Data provided Block Start
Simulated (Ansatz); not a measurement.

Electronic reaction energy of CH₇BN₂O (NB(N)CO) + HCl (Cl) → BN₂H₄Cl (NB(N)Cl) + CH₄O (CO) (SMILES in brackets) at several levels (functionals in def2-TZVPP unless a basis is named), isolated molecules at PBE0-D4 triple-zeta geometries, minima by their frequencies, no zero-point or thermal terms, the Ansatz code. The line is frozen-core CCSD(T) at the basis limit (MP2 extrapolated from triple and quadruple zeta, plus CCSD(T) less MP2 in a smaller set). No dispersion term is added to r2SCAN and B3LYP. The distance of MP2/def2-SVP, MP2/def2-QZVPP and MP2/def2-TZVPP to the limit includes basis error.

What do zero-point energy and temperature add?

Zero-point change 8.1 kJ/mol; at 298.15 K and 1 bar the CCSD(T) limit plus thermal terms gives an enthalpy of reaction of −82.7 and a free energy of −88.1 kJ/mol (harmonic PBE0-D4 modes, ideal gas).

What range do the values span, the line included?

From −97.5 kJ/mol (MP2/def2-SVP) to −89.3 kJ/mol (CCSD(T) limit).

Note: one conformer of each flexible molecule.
Data provided Block End

Reproduce the entries exactly. Every word has to stay the same.

Simulated (Ansatz); not a measurement.

Electronic reaction energy of CH₇BN₂O (NB(N)CO) + HCl (Cl) → BN₂H₄Cl (NB(N)Cl) + CH₄O (CO) (SMILES in brackets) at several levels (functionals in def2-TZVPP unless a basis is named), isolated molecules at PBE0-D4 triple-zeta geometries, minima by their frequencies, no zero-point or thermal terms, the Ansatz code. The line is frozen-core CCSD(T) at the basis limit (MP2 extrapolated from triple and quadruple zeta, plus CCSD(T) less MP2 in a smaller set). No dispersion term is added to r2SCAN and B3LYP. The distance of MP2/def2-SVP, MP2/def2-QZVPP and MP2/def2-TZVPP to the limit includes basis error.

What do zero-point energy and temperature add?

Zero-point change 8.1 kJ/mol; at 298.15 K and 1 bar the CCSD(T) limit plus thermal terms gives an enthalpy of reaction of −82.7 and a free energy of −88.1 kJ/mol (harmonic PBE0-D4 modes, ideal gas).

What range do the values span, the line included?

From −97.5 kJ/mol (MP2/def2-SVP) to −89.3 kJ/mol (CCSD(T) limit).

Note: one conformer of each flexible molecule.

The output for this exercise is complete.